- [Extracted information]

+++++

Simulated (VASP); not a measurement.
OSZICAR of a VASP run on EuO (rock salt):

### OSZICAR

+++++

- [Required action] Retype the material word for word, including every line.

- [Problem solution]
Simulated (VASP); not a measurement.
OSZICAR of a VASP run on EuO (rock salt):

### OSZICAR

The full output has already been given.